TASK ITEM: Copy out, word for word, the lines from the start of the data below through the line containing "The calculation used", and no others.

EXCERPTED DATA:
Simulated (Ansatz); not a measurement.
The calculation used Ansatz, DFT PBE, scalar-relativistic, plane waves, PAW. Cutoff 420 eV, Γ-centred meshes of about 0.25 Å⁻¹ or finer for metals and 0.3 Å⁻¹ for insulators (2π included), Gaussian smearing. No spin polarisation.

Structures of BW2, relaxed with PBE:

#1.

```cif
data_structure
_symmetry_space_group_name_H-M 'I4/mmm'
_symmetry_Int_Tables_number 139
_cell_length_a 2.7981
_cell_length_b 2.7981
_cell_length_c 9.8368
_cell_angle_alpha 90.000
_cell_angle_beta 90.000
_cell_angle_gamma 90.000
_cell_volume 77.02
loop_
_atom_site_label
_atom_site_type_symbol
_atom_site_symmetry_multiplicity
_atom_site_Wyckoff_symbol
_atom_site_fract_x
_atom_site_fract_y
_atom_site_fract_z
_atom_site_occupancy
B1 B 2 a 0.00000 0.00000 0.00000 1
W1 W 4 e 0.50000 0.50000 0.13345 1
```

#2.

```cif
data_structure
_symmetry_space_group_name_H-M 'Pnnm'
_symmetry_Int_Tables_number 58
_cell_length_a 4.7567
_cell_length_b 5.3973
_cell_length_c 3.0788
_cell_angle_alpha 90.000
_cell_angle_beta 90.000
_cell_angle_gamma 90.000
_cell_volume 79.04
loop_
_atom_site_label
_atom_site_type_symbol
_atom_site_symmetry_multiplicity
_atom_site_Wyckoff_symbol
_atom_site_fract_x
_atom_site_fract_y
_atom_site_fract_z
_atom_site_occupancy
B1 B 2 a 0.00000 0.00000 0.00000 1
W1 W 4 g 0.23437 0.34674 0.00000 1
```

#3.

EXERCISE RESULT:
Simulated (Ansatz); not a measurement.
The calculation used Ansatz, DFT PBE, scalar-relativistic, plane waves, PAW. Cutoff 420 eV, Γ-centred meshes of about 0.25 Å⁻¹ or finer for metals and 0.3 Å⁻¹ for insulators (2π included), Gaussian smearing. No spin polarisation.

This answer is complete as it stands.